| DATASET |
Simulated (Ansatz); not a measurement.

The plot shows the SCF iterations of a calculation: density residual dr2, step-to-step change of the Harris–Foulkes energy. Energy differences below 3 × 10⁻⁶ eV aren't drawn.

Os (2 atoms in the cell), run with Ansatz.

| REQUIREMENT |
Retype the records above so that nothing differs from the original.

| WRITTEN ANSWER |
Simulated (Ansatz); not a measurement.

The plot shows the SCF iterations of a calculation: density residual dr2, step-to-step change of the Harris–Foulkes energy. Energy differences below 3 × 10⁻⁶ eV aren't drawn.

Os (2 atoms in the cell), run with Ansatz.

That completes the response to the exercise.